◆ Work instruction: Keeping every word the same, return the listing from its first line until the line holding "Aim: see what" has been returned as well.

◆ Dataset extract:
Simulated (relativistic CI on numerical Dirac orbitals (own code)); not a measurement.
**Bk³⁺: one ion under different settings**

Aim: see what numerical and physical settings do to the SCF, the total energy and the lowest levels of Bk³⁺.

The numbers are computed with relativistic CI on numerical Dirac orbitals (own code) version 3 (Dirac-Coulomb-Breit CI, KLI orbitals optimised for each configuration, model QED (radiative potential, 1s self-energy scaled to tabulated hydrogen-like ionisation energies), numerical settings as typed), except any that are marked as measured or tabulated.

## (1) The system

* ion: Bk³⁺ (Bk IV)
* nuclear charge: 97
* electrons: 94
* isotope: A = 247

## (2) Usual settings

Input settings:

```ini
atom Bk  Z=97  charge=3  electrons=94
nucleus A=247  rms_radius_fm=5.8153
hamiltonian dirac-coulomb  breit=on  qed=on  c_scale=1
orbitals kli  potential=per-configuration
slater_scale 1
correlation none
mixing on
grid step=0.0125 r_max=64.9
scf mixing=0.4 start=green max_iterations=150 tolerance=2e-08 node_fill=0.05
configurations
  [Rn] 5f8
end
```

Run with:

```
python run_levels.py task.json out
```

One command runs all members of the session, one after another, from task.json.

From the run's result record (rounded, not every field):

◆ Written answer:
Simulated (relativistic CI on numerical Dirac orbitals (own code)); not a measurement.
**Bk³⁺: one ion under different settings**

Aim: see what numerical and physical settings do to the SCF, the total energy and the lowest levels of Bk³⁺.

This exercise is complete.